*** Data excerpts Section Begins ***
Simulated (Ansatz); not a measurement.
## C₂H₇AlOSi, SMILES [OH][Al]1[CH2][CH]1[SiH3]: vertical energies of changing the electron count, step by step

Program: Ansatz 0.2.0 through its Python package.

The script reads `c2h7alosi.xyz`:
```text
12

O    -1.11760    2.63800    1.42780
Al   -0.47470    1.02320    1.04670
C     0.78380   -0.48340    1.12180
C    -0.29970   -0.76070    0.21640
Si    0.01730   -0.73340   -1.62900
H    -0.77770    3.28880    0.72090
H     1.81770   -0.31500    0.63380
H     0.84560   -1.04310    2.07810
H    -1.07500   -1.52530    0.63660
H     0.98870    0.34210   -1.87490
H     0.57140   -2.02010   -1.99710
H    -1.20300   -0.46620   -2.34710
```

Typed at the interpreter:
*** Data excerpts Section Ends ***

▸ Work item: The full listing above should be transcribed exactly.

▸ Written solution:
Simulated (Ansatz); not a measurement.
## C₂H₇AlOSi, SMILES [OH][Al]1[CH2][CH]1[SiH3]: vertical energies of changing the electron count, step by step

Program: Ansatz 0.2.0 through its Python package.

The script reads `c2h7alosi.xyz`:
```text
12

O    -1.11760    2.63800    1.42780
Al   -0.47470    1.02320    1.04670
C     0.78380   -0.48340    1.12180
C    -0.29970   -0.76070    0.21640
Si    0.01730   -0.73340   -1.62900
H    -0.77770    3.28880    0.72090
H     1.81770   -0.31500    0.63380
H     0.84560   -1.04310    2.07810
H    -1.07500   -1.52530    0.63660
H     0.98870    0.34210   -1.87490
H     0.57140   -2.02010   -1.99710
H    -1.20300   -0.46620   -2.34710
```

Typed at the interpreter:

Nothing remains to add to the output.